START STORED DATA
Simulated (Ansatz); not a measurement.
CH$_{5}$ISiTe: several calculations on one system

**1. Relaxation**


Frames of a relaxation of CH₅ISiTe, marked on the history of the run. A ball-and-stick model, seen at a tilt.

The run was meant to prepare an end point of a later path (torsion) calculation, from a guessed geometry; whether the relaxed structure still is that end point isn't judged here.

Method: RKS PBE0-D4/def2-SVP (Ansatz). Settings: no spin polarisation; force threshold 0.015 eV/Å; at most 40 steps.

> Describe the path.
END STORED DATA

ACTION ITEM: Copy exactly the lines that run from the first line of the data to the line containing "Frames of a", please, with both ends included and nothing else.

TASK OUTPUT:
Simulated (Ansatz); not a measurement.
CH$_{5}$ISiTe: several calculations on one system

**1. Relaxation**


Frames of a relaxation of CH₅ISiTe, marked on the history of the run. A ball-and-stick model, seen at a tilt.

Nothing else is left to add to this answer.